** MATERIAL SUPPLIED follows **

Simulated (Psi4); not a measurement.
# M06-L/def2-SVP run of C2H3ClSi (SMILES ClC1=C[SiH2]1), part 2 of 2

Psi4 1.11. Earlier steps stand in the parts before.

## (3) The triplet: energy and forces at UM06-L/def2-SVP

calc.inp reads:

** End of MATERIAL SUPPLIED **

TASK ITEM ▸
Please repeat the complete material exactly, with nothing omitted.

EXERCISE SOLUTION ▸
Simulated (Psi4); not a measurement.
# M06-L/def2-SVP run of C2H3ClSi (SMILES ClC1=C[SiH2]1), part 2 of 2

Psi4 1.11. Earlier steps stand in the parts before.

## (3) The triplet: energy and forces at UM06-L/def2-SVP

calc.inp reads:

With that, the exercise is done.